-------- GIVEN RECORDS --------

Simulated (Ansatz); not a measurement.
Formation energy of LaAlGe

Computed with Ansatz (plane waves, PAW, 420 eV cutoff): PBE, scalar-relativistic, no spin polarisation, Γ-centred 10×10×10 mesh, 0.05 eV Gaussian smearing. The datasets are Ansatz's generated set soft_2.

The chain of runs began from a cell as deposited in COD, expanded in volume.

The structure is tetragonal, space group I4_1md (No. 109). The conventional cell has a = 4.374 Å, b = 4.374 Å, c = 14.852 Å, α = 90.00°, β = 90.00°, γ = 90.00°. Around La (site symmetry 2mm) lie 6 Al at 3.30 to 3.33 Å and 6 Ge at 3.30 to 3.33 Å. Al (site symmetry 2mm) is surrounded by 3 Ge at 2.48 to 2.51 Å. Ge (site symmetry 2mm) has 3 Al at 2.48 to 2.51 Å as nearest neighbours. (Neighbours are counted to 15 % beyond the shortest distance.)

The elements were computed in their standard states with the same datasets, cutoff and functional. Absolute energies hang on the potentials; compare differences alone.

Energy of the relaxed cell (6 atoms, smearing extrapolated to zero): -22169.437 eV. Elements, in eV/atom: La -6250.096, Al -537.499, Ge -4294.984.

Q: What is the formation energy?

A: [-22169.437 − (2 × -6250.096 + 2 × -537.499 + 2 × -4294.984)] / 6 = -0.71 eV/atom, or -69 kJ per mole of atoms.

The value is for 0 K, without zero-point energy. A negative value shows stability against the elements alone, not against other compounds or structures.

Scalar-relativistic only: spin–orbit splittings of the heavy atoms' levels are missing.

--------

→ **ACTION ITEM**: Lines wanted from the listing above: the line with "Q: What is the formation energy?" up to and including the line with "The value is". Please write them out exactly, adding nothing else.

→ **ANSWER SECTION**:
Q: What is the formation energy?

A: [-22169.437 − (2 × -6250.096 + 2 × -537.499 + 2 × -4294.984)] / 6 = -0.71 eV/atom, or -69 kJ per mole of atoms.

The value is for 0 K, without zero-point energy. A negative value shows stability against the elements alone, not against other compounds or structures.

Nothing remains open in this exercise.